| Requirement |
Give each record below again, without a single difference.

START Provided information

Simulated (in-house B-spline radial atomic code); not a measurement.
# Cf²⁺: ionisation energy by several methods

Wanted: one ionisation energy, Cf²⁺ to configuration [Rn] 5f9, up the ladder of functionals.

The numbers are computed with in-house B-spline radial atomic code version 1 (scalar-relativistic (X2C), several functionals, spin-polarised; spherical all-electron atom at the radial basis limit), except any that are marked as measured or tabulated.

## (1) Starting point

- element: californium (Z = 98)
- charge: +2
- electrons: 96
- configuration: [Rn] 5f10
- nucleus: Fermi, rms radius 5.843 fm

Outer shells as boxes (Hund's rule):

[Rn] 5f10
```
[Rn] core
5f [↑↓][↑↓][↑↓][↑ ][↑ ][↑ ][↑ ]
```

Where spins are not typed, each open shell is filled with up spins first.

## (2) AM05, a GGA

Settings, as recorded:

END Provided information

| Answer box |
Simulated (in-house B-spline radial atomic code); not a measurement.
# Cf²⁺: ionisation energy by several methods

Wanted: one ionisation energy, Cf²⁺ to configuration [Rn] 5f9, up the ladder of functionals.

The numbers are computed with in-house B-spline radial atomic code version 1 (scalar-relativistic (X2C), several functionals, spin-polarised; spherical all-electron atom at the radial basis limit), except any that are marked as measured or tabulated.

## (1) Starting point

- element: californium (Z = 98)
- charge: +2
- electrons: 96
- configuration: [Rn] 5f10
- nucleus: Fermi, rms radius 5.843 fm

Outer shells as boxes (Hund's rule):

[Rn] 5f10
```
[Rn] core
5f [↑↓][↑↓][↑↓][↑ ][↑ ][↑ ][↑ ]
```

Where spins are not typed, each open shell is filled with up spins first.

## (2) AM05, a GGA

Settings, as recorded:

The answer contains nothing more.